→ Work request
Return all of the entries below exactly as they are given.

→ Entries provided
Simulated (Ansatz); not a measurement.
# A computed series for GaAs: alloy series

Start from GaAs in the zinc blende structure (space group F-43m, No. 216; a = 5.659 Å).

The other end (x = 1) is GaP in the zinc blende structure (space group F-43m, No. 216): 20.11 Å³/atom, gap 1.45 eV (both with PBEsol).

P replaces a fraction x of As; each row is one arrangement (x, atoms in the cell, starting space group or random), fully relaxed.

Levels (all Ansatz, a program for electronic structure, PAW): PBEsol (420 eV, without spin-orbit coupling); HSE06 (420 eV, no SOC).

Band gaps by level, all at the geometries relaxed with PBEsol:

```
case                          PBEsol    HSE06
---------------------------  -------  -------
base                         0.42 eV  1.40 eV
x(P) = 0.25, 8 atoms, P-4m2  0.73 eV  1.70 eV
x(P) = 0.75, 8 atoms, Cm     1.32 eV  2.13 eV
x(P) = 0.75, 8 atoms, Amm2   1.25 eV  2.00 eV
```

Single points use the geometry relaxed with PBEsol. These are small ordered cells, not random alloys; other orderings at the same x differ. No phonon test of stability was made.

→ Response box
Simulated (Ansatz); not a measurement.
# A computed series for GaAs: alloy series

Start from GaAs in the zinc blende structure (space group F-43m, No. 216; a = 5.659 Å).

The other end (x = 1) is GaP in the zinc blende structure (space group F-43m, No. 216): 20.11 Å³/atom, gap 1.45 eV (both with PBEsol).

P replaces a fraction x of As; each row is one arrangement (x, atoms in the cell, starting space group or random), fully relaxed.

Levels (all Ansatz, a program for electronic structure, PAW): PBEsol (420 eV, without spin-orbit coupling); HSE06 (420 eV, no SOC).

Band gaps by level, all at the geometries relaxed with PBEsol:

```
case                          PBEsol    HSE06
---------------------------  -------  -------
base                         0.42 eV  1.40 eV
x(P) = 0.25, 8 atoms, P-4m2  0.73 eV  1.70 eV
x(P) = 0.75, 8 atoms, Cm     1.32 eV  2.13 eV
x(P) = 0.75, 8 atoms, Amm2   1.25 eV  2.00 eV
```

Single points use the geometry relaxed with PBEsol. These are small ordered cells, not random alloys; other orderings at the same x differ. No phonon test of stability was made.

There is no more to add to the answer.